_INPUT DATA:_
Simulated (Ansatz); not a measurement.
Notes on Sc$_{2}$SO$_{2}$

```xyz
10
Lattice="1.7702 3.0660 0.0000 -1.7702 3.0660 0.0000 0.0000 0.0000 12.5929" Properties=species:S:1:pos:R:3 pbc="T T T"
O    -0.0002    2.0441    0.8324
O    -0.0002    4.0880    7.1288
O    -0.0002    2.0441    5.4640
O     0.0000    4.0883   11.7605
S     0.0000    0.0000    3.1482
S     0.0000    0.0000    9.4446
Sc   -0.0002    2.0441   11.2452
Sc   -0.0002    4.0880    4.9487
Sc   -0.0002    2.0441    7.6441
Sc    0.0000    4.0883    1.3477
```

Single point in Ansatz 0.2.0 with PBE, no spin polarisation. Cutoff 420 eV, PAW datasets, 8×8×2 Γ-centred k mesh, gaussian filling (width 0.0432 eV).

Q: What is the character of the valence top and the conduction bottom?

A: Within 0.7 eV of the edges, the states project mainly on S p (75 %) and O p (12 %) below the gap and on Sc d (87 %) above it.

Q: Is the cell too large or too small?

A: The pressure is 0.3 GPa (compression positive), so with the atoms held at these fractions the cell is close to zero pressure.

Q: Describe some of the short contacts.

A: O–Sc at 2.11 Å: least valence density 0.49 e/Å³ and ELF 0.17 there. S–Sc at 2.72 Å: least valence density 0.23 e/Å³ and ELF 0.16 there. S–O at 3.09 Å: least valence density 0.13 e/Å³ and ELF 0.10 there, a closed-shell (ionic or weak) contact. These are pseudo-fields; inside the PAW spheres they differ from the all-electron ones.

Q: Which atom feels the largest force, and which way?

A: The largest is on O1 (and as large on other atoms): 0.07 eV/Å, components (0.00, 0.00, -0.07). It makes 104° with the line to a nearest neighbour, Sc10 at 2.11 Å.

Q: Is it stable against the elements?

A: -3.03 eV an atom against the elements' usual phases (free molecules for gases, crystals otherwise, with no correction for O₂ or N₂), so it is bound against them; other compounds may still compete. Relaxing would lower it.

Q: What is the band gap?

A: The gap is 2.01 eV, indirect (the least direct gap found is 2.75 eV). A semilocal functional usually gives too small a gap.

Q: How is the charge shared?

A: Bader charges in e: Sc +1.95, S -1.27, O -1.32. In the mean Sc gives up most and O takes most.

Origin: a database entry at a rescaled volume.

_ACTION ITEM:_
All lines above from the one with "Q: Describe some of the short contacts." to the one with "Q: Is it stable against the elements?", inclusive, should be copied exactly, and no other lines.

_WRITTEN ANSWER:_
Q: Describe some of the short contacts.

A: O–Sc at 2.11 Å: least valence density 0.49 e/Å³ and ELF 0.17 there. S–Sc at 2.72 Å: least valence density 0.23 e/Å³ and ELF 0.16 there. S–O at 3.09 Å: least valence density 0.13 e/Å³ and ELF 0.10 there, a closed-shell (ionic or weak) contact. These are pseudo-fields; inside the PAW spheres they differ from the all-electron ones.

Q: Which atom feels the largest force, and which way?

A: The largest is on O1 (and as large on other atoms): 0.07 eV/Å, components (0.00, 0.00, -0.07). It makes 104° with the line to a nearest neighbour, Sc10 at 2.11 Å.

Q: Is it stable against the elements?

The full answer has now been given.